▶ **Given records**
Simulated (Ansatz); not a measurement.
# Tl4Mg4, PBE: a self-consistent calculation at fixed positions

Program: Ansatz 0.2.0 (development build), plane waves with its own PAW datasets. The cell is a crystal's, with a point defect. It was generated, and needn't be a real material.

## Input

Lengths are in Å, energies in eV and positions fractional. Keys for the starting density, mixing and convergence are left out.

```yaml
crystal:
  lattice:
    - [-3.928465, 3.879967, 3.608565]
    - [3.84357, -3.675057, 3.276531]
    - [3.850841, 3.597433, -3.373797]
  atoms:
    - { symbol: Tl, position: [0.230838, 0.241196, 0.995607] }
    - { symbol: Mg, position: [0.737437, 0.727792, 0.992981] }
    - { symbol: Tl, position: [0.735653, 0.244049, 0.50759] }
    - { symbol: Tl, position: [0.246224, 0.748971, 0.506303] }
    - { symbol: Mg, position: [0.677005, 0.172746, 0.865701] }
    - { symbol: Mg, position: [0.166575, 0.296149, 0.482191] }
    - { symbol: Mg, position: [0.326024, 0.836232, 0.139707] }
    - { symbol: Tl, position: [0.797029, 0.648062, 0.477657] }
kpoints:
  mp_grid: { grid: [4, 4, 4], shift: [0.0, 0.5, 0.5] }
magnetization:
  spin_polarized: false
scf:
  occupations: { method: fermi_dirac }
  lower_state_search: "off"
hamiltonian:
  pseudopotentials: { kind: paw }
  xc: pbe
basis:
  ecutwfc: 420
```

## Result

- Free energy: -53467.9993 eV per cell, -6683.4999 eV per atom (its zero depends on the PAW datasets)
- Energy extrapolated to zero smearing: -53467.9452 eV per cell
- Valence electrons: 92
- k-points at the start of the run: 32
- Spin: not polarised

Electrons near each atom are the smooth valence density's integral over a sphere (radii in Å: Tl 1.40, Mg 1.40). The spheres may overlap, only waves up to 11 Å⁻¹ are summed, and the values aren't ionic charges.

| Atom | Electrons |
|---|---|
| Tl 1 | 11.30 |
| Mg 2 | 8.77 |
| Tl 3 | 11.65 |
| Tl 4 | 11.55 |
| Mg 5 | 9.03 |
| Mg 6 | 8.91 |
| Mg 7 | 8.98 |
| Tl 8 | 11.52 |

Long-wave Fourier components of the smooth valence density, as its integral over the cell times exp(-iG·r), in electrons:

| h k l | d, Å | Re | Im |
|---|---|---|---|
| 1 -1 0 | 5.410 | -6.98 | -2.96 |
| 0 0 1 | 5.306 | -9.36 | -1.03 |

▶ **Activity**
From the material above, set down exactly the lines between the line holding "- Valence electrons: 92" and the line holding "Mg 5 | 9.03 |", inclusive. Include nothing else.

▶ **Answer box**
- Valence electrons: 92
- k-points at the start of the run: 32
- Spin: not polarised

Electrons near each atom are the smooth valence density's integral over a sphere (radii in Å: Tl 1.40, Mg 1.40). The spheres may overlap, only waves up to 11 Å⁻¹ are summed, and the values aren't ionic charges.

| Atom | Electrons |
|---|---|
| Tl 1 | 11.30 |
| Mg 2 | 8.77 |
| Tl 3 | 11.65 |
| Tl 4 | 11.55 |
| Mg 5 | 9.03 |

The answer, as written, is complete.